WORK TASK
Give an exact copy of the lines from the beginning of the listing below to the "Indirect couplings: HF/pcJ-1**" line, inclusive.

MATERIAL SUPPLIED
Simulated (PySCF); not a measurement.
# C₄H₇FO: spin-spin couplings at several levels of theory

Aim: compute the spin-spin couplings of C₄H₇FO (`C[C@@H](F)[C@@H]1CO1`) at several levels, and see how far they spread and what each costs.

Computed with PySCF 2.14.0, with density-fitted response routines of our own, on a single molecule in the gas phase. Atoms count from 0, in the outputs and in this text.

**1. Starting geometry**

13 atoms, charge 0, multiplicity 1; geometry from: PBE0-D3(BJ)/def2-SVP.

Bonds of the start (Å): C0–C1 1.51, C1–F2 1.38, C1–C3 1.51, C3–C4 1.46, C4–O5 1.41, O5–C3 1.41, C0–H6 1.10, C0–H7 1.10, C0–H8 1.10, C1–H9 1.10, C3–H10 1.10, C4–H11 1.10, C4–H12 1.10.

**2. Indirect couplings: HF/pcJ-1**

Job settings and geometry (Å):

TASK RESULT
Simulated (PySCF); not a measurement.
# C₄H₇FO: spin-spin couplings at several levels of theory

Aim: compute the spin-spin couplings of C₄H₇FO (`C[C@@H](F)[C@@H]1CO1`) at several levels, and see how far they spread and what each costs.

Computed with PySCF 2.14.0, with density-fitted response routines of our own, on a single molecule in the gas phase. Atoms count from 0, in the outputs and in this text.

**1. Starting geometry**

13 atoms, charge 0, multiplicity 1; geometry from: PBE0-D3(BJ)/def2-SVP.

Bonds of the start (Å): C0–C1 1.51, C1–F2 1.38, C1–C3 1.51, C3–C4 1.46, C4–O5 1.41, O5–C3 1.41, C0–H6 1.10, C0–H7 1.10, C0–H8 1.10, C1–H9 1.10, C3–H10 1.10, C4–H11 1.10, C4–H12 1.10.

**2. Indirect couplings: HF/pcJ-1**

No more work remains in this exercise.